* _Work order_
Going down the data below, set down exactly the line with "# Strain and" and each line after it through the line with "Known limits: forces"; no other lines.

== Segment start ==
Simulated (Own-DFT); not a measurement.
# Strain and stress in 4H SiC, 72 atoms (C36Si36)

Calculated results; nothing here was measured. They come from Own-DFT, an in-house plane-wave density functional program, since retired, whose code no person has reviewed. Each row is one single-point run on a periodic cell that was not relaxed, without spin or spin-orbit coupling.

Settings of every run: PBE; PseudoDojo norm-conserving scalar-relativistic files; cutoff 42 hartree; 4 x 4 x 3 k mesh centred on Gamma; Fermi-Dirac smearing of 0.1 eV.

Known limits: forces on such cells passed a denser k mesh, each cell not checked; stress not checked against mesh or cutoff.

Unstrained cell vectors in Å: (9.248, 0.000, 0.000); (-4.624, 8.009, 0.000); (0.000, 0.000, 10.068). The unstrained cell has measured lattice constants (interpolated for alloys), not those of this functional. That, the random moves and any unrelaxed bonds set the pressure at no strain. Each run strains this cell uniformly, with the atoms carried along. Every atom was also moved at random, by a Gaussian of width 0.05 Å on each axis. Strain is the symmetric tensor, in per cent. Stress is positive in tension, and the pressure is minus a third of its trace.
== Segment end ==

* _Your response_
# Strain and stress in 4H SiC, 72 atoms (C36Si36)

Calculated results; nothing here was measured. They come from Own-DFT, an in-house plane-wave density functional program, since retired, whose code no person has reviewed. Each row is one single-point run on a periodic cell that was not relaxed, without spin or spin-orbit coupling.

Settings of every run: PBE; PseudoDojo norm-conserving scalar-relativistic files; cutoff 42 hartree; 4 x 4 x 3 k mesh centred on Gamma; Fermi-Dirac smearing of 0.1 eV.

Known limits: forces on such cells passed a denser k mesh, each cell not checked; stress not checked against mesh or cutoff.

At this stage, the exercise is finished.